* _REQUIRED ACTION_: What do the lines from the top of the data through the line with "Ansatz find here?" say? Quote them exactly and include both ends.

*** GIVEN ENTRIES ***

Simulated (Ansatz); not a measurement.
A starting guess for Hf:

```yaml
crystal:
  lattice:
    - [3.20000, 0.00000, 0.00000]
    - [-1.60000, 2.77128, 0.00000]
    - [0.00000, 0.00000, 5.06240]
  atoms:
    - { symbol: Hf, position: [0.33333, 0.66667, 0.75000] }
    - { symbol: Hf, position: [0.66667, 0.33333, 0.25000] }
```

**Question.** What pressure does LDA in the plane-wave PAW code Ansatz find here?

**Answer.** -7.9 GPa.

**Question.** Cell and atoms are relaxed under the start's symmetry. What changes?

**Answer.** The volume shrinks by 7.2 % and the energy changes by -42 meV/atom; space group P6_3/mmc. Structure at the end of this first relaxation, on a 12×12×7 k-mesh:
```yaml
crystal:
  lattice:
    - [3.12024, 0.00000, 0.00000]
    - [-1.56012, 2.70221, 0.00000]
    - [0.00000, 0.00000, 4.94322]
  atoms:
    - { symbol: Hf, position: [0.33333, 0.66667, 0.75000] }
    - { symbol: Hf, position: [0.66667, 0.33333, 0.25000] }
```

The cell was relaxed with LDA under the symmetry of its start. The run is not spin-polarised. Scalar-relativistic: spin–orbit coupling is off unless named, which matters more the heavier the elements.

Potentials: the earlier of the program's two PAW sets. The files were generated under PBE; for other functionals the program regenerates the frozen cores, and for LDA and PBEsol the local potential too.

*** End of GIVEN ENTRIES ***

* _RESPONSE BOX_:
Simulated (Ansatz); not a measurement.
A starting guess for Hf:

```yaml
crystal:
  lattice:
    - [3.20000, 0.00000, 0.00000]
    - [-1.60000, 2.77128, 0.00000]
    - [0.00000, 0.00000, 5.06240]
  atoms:
    - { symbol: Hf, position: [0.33333, 0.66667, 0.75000] }
    - { symbol: Hf, position: [0.66667, 0.33333, 0.25000] }
```

**Question.** What pressure does LDA in the plane-wave PAW code Ansatz find here?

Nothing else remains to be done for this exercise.